#### [Data supplied]
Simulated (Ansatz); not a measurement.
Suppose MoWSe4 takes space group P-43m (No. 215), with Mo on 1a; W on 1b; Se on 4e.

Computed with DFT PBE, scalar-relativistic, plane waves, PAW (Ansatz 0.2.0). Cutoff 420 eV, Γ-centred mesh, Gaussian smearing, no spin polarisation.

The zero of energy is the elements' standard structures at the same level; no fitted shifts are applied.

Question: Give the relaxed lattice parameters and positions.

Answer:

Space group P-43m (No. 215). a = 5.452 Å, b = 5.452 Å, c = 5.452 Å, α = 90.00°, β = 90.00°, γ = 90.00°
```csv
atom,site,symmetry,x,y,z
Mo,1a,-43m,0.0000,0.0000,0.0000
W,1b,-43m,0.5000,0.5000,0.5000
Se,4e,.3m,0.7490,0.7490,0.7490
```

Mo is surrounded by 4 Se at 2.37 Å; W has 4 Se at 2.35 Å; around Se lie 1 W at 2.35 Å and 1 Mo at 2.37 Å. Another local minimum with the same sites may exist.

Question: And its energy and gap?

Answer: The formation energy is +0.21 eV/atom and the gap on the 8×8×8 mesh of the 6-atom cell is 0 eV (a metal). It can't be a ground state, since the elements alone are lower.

#### [Task item]
Copy out the material word for word and line for line.

#### [Reply]
Simulated (Ansatz); not a measurement.
Suppose MoWSe4 takes space group P-43m (No. 215), with Mo on 1a; W on 1b; Se on 4e.

Computed with DFT PBE, scalar-relativistic, plane waves, PAW (Ansatz 0.2.0). Cutoff 420 eV, Γ-centred mesh, Gaussian smearing, no spin polarisation.

The zero of energy is the elements' standard structures at the same level; no fitted shifts are applied.

Question: Give the relaxed lattice parameters and positions.

Answer:

Space group P-43m (No. 215). a = 5.452 Å, b = 5.452 Å, c = 5.452 Å, α = 90.00°, β = 90.00°, γ = 90.00°
```csv
atom,site,symmetry,x,y,z
Mo,1a,-43m,0.0000,0.0000,0.0000
W,1b,-43m,0.5000,0.5000,0.5000
Se,4e,.3m,0.7490,0.7490,0.7490
```

Mo is surrounded by 4 Se at 2.37 Å; W has 4 Se at 2.35 Å; around Se lie 1 W at 2.35 Å and 1 Mo at 2.37 Å. Another local minimum with the same sites may exist.

Question: And its energy and gap?

Answer: The formation energy is +0.21 eV/atom and the gap on the 8×8×8 mesh of the 6-atom cell is 0 eV (a metal). It can't be a ground state, since the elements alone are lower.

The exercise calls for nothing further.